◆ WORK ORDER
In the data below, find the line containing "Calculations: PBEsol (Ansatz, an", then set down that line and every later line up to and including the line containing "Base, band edges", exactly.

**** RECORDS SHOWN

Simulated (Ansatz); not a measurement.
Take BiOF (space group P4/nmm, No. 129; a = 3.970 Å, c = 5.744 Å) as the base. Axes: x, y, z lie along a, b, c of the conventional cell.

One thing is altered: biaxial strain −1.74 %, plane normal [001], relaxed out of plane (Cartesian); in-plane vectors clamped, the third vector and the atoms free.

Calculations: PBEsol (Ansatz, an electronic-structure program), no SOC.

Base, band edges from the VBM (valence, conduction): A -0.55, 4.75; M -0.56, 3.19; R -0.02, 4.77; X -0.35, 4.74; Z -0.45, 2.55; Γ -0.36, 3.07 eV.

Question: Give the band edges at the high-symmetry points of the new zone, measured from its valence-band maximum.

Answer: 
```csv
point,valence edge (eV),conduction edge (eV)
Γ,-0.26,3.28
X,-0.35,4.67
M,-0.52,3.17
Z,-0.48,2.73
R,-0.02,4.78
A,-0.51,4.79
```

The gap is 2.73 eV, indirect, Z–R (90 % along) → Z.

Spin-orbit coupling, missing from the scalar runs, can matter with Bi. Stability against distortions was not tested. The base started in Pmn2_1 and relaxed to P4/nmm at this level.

********

◆ RESPONSE AREA
Calculations: PBEsol (Ansatz, an electronic-structure program), no SOC.

Base, band edges from the VBM (valence, conduction): A -0.55, 4.75; M -0.56, 3.19; R -0.02, 4.77; X -0.35, 4.74; Z -0.45, 2.55; Γ -0.36, 3.07 eV.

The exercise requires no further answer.